_ASSIGNED TASK_:
Would you please transcribe, exactly as written, the lines of the entries below starting at the one that holds "### 1 The structure to begin with" and ending at the one that holds "The species is", both included?

====================

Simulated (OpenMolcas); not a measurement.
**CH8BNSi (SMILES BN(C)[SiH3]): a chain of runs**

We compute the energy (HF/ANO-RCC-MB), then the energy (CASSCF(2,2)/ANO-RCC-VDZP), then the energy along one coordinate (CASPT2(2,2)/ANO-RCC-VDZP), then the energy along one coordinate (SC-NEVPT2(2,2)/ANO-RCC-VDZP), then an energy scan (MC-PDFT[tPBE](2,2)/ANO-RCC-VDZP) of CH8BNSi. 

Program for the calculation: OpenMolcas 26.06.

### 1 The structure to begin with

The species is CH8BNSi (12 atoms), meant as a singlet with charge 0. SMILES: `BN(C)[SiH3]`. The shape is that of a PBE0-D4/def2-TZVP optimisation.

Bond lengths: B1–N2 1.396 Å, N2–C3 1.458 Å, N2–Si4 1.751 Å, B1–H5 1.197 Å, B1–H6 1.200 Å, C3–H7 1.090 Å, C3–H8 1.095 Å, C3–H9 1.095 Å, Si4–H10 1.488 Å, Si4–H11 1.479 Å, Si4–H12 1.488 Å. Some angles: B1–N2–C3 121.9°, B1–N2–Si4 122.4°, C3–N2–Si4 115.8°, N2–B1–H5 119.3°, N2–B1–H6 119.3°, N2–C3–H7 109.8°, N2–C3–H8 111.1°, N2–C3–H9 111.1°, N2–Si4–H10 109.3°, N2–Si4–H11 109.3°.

====================

_PROBLEM SOLUTION_:
### 1 The structure to begin with

The species is CH8BNSi (12 atoms), meant as a singlet with charge 0. SMILES: `BN(C)[SiH3]`. The shape is that of a PBE0-D4/def2-TZVP optimisation.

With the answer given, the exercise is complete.